━━━━━━━━━━━━━━━━━━━━━━━━━━━━━━

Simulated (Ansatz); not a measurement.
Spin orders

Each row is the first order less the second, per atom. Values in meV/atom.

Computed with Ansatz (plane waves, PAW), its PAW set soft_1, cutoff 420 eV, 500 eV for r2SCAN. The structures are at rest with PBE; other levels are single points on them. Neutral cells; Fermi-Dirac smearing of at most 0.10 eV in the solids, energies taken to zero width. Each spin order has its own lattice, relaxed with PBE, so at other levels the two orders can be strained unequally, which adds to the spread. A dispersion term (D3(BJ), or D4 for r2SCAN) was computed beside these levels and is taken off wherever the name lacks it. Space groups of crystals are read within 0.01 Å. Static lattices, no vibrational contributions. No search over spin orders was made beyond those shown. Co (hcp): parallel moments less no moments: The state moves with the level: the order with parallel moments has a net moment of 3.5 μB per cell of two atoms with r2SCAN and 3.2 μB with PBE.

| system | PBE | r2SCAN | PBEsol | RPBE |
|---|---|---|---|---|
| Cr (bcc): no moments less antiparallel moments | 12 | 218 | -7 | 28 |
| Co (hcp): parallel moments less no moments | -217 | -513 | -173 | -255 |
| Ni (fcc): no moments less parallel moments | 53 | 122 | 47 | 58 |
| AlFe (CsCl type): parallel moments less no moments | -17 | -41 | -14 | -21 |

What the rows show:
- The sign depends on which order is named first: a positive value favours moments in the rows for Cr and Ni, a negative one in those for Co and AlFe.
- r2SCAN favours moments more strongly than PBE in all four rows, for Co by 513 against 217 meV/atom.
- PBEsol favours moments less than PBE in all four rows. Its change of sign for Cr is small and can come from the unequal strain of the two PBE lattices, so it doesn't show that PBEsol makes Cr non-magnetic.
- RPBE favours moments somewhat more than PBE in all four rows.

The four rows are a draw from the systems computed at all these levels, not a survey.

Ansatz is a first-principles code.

━━━━━━━━━━━━━━━━━━━━━━━━━━━━━━

### [Requirement]
In the listing above, find the line with "122 | 47 | 58 |" and the line with "The four rows", then print exactly those lines and every line between them.

### [Your response]
| Ni (fcc): no moments less parallel moments | 53 | 122 | 47 | 58 |
| AlFe (CsCl type): parallel moments less no moments | -17 | -41 | -14 | -21 |

What the rows show:
- The sign depends on which order is named first: a positive value favours moments in the rows for Cr and Ni, a negative one in those for Co and AlFe.
- r2SCAN favours moments more strongly than PBE in all four rows, for Co by 513 against 217 meV/atom.
- PBEsol favours moments less than PBE in all four rows. Its change of sign for Cr is small and can come from the unequal strain of the two PBE lattices, so it doesn't show that PBEsol makes Cr non-magnetic.
- RPBE favours moments somewhat more than PBE in all four rows.

The four rows are a draw from the systems computed at all these levels, not a survey.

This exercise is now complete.